◇ ◇ ◇ ◇

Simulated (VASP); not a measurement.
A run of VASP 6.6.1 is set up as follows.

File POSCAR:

◇ ◇ ◇ ◇

• [Work item] Each line above should be duplicated without any alteration.

• [Written solution]
Simulated (VASP); not a measurement.
A run of VASP 6.6.1 is set up as follows.

File POSCAR:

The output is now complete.